TASK ITEM: Print each entry exactly, all the way through.

··· DATASET CONTENT ···
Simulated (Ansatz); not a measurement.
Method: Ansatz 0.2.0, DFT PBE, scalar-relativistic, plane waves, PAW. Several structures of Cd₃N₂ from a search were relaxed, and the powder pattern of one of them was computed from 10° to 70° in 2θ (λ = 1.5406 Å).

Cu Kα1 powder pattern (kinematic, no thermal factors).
···

PROBLEM SOLUTION:
Simulated (Ansatz); not a measurement.
Method: Ansatz 0.2.0, DFT PBE, scalar-relativistic, plane waves, PAW. Several structures of Cd₃N₂ from a search were relaxed, and the powder pattern of one of them was computed from 10° to 70° in 2θ (λ = 1.5406 Å).

Cu Kα1 powder pattern (kinematic, no thermal factors).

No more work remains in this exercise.